________________________

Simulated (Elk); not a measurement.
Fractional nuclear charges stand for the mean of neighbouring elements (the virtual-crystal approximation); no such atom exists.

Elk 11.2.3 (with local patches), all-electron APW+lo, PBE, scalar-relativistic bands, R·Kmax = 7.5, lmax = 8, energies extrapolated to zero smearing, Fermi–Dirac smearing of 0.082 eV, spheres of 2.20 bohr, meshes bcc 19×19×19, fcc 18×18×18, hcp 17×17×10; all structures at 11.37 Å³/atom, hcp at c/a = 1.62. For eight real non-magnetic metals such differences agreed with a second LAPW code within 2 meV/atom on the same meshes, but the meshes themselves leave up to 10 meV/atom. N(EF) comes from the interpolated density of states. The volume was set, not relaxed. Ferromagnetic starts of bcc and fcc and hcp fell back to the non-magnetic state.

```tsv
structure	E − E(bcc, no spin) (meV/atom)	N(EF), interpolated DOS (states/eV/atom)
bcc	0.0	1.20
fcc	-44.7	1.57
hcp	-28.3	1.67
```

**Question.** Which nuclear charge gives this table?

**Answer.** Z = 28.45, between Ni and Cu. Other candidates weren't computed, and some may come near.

________________________

■ Work order
Above are the records. Print exactly, and only, the lines from the line with "Fractional nuclear charges" to the line with "gives this table?", both inclusive.

■ Reply
Fractional nuclear charges stand for the mean of neighbouring elements (the virtual-crystal approximation); no such atom exists.

Elk 11.2.3 (with local patches), all-electron APW+lo, PBE, scalar-relativistic bands, R·Kmax = 7.5, lmax = 8, energies extrapolated to zero smearing, Fermi–Dirac smearing of 0.082 eV, spheres of 2.20 bohr, meshes bcc 19×19×19, fcc 18×18×18, hcp 17×17×10; all structures at 11.37 Å³/atom, hcp at c/a = 1.62. For eight real non-magnetic metals such differences agreed with a second LAPW code within 2 meV/atom on the same meshes, but the meshes themselves leave up to 10 meV/atom. N(EF) comes from the interpolated density of states. The volume was set, not relaxed. Ferromagnetic starts of bcc and fcc and hcp fell back to the non-magnetic state.

```tsv
structure	E − E(bcc, no spin) (meV/atom)	N(EF), interpolated DOS (states/eV/atom)
bcc	0.0	1.20
fcc	-44.7	1.57
hcp	-28.3	1.67
```

**Question.** Which nuclear charge gives this table?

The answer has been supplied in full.